• WORK INSTRUCTION
The entries that follow include a run beginning at the line with "The energy increases" and ending at the line with "A, uniaxial strain"; restate that run word for word and leave the rest out.

★ ★ ★ ★ ★

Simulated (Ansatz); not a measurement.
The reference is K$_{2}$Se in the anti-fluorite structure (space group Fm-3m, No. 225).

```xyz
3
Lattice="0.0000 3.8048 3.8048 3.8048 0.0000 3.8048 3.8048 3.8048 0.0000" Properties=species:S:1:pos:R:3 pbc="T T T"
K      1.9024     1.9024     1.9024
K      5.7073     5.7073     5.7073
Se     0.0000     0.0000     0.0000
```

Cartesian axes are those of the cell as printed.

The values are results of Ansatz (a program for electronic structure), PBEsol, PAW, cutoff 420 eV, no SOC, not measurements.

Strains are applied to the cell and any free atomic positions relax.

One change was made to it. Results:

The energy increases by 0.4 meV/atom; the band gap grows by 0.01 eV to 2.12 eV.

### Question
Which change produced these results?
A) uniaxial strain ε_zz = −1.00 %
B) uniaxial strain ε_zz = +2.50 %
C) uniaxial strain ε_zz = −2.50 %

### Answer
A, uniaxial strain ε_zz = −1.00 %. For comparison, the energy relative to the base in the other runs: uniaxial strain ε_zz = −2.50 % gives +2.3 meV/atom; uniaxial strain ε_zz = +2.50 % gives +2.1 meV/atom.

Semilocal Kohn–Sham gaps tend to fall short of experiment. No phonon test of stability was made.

★ ★ ★ ★ ★

• EXPECTED ANSWER
The energy increases by 0.4 meV/atom; the band gap grows by 0.01 eV to 2.12 eV.

### Question
Which change produced these results?
A) uniaxial strain ε_zz = −1.00 %
B) uniaxial strain ε_zz = +2.50 %
C) uniaxial strain ε_zz = −2.50 %

### Answer
A, uniaxial strain ε_zz = −1.00 %. For comparison, the energy relative to the base in the other runs: uniaxial strain ε_zz = −2.50 % gives +2.3 meV/atom; uniaxial strain ε_zz = +2.50 % gives +2.1 meV/atom.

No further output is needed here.